● **Work item**:
Please output exactly the lines of the material from the first through the line containing "Which curve belongs to which run?", and nothing more.

● **Data provided**:
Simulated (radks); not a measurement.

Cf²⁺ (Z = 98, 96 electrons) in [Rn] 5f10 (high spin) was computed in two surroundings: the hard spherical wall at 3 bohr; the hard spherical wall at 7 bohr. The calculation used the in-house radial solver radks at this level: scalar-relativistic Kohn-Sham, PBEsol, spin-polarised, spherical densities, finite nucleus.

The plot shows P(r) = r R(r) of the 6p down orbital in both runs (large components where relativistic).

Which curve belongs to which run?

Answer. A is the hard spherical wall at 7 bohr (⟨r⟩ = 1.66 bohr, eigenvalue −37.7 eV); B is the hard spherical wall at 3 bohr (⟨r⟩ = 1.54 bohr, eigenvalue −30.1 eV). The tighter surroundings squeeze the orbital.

● **Response box**:
Simulated (radks); not a measurement.

Cf²⁺ (Z = 98, 96 electrons) in [Rn] 5f10 (high spin) was computed in two surroundings: the hard spherical wall at 3 bohr; the hard spherical wall at 7 bohr. The calculation used the in-house radial solver radks at this level: scalar-relativistic Kohn-Sham, PBEsol, spin-polarised, spherical densities, finite nucleus.

The plot shows P(r) = r R(r) of the 6p down orbital in both runs (large components where relativistic).

Which curve belongs to which run?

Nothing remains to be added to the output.